Find the line containing "- Energy extrapolated" in the entries below. Restate it and each line after it, word for word, up to and including the line containing "- k-points at the start of the run: 12".

★ ★ ★ ★ ★
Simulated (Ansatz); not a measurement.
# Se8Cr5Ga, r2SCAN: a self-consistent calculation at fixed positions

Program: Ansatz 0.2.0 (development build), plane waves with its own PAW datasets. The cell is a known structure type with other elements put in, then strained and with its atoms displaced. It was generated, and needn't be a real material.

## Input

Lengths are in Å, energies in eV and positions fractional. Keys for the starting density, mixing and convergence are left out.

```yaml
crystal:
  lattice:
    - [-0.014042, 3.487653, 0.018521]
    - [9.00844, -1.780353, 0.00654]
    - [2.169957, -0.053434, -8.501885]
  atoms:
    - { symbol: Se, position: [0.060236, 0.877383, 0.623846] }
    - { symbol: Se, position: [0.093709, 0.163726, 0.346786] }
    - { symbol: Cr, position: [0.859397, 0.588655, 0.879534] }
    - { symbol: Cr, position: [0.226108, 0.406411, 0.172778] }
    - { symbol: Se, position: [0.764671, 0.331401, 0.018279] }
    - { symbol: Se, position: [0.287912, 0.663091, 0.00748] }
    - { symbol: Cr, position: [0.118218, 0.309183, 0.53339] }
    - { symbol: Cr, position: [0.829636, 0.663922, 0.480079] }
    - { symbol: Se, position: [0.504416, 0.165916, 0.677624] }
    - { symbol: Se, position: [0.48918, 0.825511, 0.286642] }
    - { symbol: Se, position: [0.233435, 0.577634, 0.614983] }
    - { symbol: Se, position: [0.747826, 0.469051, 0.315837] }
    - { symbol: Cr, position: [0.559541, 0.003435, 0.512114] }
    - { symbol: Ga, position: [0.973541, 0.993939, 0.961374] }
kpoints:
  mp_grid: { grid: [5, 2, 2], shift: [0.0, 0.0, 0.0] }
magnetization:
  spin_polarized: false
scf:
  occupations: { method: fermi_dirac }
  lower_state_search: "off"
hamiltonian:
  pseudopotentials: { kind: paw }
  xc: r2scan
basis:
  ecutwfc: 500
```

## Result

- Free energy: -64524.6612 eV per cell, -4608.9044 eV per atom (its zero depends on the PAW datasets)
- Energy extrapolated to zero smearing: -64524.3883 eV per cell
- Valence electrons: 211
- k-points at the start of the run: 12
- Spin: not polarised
★ ★ ★ ★ ★

Your solution:
- Energy extrapolated to zero smearing: -64524.3883 eV per cell
- Valence electrons: 211
- k-points at the start of the run: 12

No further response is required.